**Requirement:**
An exact reproduction of each record is required.

**Raw data:**
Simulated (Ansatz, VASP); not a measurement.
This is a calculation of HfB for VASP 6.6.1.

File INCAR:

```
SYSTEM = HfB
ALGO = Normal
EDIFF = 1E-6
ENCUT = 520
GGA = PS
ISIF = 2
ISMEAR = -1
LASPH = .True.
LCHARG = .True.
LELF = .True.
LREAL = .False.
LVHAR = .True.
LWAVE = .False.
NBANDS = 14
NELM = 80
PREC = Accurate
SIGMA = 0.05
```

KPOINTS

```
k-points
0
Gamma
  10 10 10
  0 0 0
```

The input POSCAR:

**Your solution:**
Simulated (Ansatz, VASP); not a measurement.
This is a calculation of HfB for VASP 6.6.1.

File INCAR:

```
SYSTEM = HfB
ALGO = Normal
EDIFF = 1E-6
ENCUT = 520
GGA = PS
ISIF = 2
ISMEAR = -1
LASPH = .True.
LCHARG = .True.
LELF = .True.
LREAL = .False.
LVHAR = .True.
LWAVE = .False.
NBANDS = 14
NELM = 80
PREC = Accurate
SIGMA = 0.05
```

KPOINTS

```
k-points
0
Gamma
  10 10 10
  0 0 0
```

The input POSCAR:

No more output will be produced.